- **Work task**
Transcribe only part of the material below: the lines from the one containing "CH7NSn: 10 atoms, total" through the one containing "PBE0/TZV2P-MOLOPT-PBE0-GTH (core potential)**", inclusive, exactly as written.

- **Recorded data**
+===+
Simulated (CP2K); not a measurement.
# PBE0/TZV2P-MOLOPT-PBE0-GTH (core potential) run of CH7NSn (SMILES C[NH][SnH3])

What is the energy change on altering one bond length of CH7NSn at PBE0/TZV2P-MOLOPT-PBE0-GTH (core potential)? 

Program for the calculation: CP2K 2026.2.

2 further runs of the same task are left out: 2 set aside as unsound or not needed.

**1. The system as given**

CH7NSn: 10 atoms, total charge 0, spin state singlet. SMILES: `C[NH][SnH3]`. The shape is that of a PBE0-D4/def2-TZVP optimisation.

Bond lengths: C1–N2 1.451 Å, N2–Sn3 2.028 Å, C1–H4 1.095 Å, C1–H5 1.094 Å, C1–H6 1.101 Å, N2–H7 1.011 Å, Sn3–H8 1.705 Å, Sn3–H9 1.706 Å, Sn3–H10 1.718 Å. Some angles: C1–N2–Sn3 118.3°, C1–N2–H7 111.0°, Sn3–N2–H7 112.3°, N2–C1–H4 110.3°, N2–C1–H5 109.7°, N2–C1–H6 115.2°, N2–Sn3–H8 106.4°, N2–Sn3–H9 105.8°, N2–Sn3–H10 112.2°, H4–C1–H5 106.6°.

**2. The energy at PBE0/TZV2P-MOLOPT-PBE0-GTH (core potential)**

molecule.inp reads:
+===+

- **Answer area**
CH7NSn: 10 atoms, total charge 0, spin state singlet. SMILES: `C[NH][SnH3]`. The shape is that of a PBE0-D4/def2-TZVP optimisation.

Bond lengths: C1–N2 1.451 Å, N2–Sn3 2.028 Å, C1–H4 1.095 Å, C1–H5 1.094 Å, C1–H6 1.101 Å, N2–H7 1.011 Å, Sn3–H8 1.705 Å, Sn3–H9 1.706 Å, Sn3–H10 1.718 Å. Some angles: C1–N2–Sn3 118.3°, C1–N2–H7 111.0°, Sn3–N2–H7 112.3°, N2–C1–H4 110.3°, N2–C1–H5 109.7°, N2–C1–H6 115.2°, N2–Sn3–H8 106.4°, N2–Sn3–H9 105.8°, N2–Sn3–H10 112.2°, H4–C1–H5 106.6°.

**2. The energy at PBE0/TZV2P-MOLOPT-PBE0-GTH (core potential)**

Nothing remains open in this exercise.